Exercise ▸
Set down all of the entries precisely as they were written.

Material provided ▸
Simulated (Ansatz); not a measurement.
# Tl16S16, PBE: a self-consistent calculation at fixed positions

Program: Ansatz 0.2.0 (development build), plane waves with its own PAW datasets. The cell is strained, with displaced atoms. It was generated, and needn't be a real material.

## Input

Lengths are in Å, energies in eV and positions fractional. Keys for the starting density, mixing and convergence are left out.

Response box ▸
Simulated (Ansatz); not a measurement.
# Tl16S16, PBE: a self-consistent calculation at fixed positions

Program: Ansatz 0.2.0 (development build), plane waves with its own PAW datasets. The cell is strained, with displaced atoms. It was generated, and needn't be a real material.

## Input

Lengths are in Å, energies in eV and positions fractional. Keys for the starting density, mixing and convergence are left out.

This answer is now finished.